• [WORK REQUEST]
Copy the records below word for word. Stop after the line that contains "So far. Step".

• [PROVIDED INFORMATION]
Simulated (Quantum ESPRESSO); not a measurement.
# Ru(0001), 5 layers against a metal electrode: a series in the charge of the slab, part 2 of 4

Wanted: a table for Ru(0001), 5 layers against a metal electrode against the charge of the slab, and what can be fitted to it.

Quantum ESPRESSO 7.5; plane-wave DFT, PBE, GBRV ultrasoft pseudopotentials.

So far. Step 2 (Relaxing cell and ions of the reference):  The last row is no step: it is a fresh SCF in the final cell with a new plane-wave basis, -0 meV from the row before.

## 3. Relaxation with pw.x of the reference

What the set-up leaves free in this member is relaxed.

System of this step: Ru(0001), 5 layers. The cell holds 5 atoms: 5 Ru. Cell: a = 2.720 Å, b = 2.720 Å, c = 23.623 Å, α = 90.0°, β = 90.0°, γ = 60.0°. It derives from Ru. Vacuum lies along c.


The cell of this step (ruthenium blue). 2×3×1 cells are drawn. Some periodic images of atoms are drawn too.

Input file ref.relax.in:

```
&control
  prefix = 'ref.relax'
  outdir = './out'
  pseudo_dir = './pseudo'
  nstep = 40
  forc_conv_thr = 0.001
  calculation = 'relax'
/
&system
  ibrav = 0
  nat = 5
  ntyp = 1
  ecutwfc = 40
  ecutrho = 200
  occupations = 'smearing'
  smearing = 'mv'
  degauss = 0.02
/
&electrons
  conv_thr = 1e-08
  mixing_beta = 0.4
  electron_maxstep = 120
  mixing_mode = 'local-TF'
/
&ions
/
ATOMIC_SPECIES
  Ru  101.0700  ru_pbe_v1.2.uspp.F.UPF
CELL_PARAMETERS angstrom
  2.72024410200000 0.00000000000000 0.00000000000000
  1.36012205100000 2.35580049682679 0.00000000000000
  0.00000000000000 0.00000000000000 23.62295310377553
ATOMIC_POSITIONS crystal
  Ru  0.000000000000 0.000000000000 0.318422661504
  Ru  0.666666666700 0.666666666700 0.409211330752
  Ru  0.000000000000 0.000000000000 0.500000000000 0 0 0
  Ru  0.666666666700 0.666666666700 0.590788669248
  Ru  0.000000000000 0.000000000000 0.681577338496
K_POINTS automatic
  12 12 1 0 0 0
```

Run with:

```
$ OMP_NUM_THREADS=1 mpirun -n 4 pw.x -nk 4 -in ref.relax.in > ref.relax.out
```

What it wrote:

• [TASK RESPONSE]
Simulated (Quantum ESPRESSO); not a measurement.
# Ru(0001), 5 layers against a metal electrode: a series in the charge of the slab, part 2 of 4

Wanted: a table for Ru(0001), 5 layers against a metal electrode against the charge of the slab, and what can be fitted to it.

Quantum ESPRESSO 7.5; plane-wave DFT, PBE, GBRV ultrasoft pseudopotentials.

So far. Step 2 (Relaxing cell and ions of the reference):  The last row is no step: it is a fresh SCF in the final cell with a new plane-wave basis, -0 meV from the row before.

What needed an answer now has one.